Task item → Set down the records that follow exactly, every line of them.

· · ·

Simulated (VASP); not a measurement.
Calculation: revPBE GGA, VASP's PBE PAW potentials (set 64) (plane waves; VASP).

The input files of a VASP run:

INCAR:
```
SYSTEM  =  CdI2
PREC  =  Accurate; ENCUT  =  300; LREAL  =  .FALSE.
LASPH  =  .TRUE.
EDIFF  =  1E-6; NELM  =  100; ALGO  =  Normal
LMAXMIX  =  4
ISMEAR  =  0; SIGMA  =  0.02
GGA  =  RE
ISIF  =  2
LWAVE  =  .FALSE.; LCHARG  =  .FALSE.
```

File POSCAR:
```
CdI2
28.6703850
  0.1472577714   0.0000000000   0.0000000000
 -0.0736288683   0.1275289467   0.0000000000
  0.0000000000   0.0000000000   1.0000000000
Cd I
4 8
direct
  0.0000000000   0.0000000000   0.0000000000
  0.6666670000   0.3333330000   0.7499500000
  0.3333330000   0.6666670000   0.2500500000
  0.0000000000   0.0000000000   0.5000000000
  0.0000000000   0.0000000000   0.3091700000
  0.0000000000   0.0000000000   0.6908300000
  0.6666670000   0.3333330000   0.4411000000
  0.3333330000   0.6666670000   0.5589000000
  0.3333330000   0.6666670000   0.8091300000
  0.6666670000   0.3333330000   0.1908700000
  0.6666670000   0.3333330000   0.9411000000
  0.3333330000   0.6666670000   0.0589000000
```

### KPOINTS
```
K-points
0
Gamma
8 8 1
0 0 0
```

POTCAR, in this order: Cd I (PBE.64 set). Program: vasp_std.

· · ·

Task response →
Simulated (VASP); not a measurement.
Calculation: revPBE GGA, VASP's PBE PAW potentials (set 64) (plane waves; VASP).

The input files of a VASP run:

INCAR:
```
SYSTEM  =  CdI2
PREC  =  Accurate; ENCUT  =  300; LREAL  =  .FALSE.
LASPH  =  .TRUE.
EDIFF  =  1E-6; NELM  =  100; ALGO  =  Normal
LMAXMIX  =  4
ISMEAR  =  0; SIGMA  =  0.02
GGA  =  RE
ISIF  =  2
LWAVE  =  .FALSE.; LCHARG  =  .FALSE.
```

File POSCAR:
```
CdI2
28.6703850
  0.1472577714   0.0000000000   0.0000000000
 -0.0736288683   0.1275289467   0.0000000000
  0.0000000000   0.0000000000   1.0000000000
Cd I
4 8
direct
  0.0000000000   0.0000000000   0.0000000000
  0.6666670000   0.3333330000   0.7499500000
  0.3333330000   0.6666670000   0.2500500000
  0.0000000000   0.0000000000   0.5000000000
  0.0000000000   0.0000000000   0.3091700000
  0.0000000000   0.0000000000   0.6908300000
  0.6666670000   0.3333330000   0.4411000000
  0.3333330000   0.6666670000   0.5589000000
  0.3333330000   0.6666670000   0.8091300000
  0.6666670000   0.3333330000   0.1908700000
  0.6666670000   0.3333330000   0.9411000000
  0.3333330000   0.6666670000   0.0589000000
```

### KPOINTS
```
K-points
0
Gamma
8 8 1
0 0 0
```

POTCAR, in this order: Cd I (PBE.64 set). Program: vasp_std.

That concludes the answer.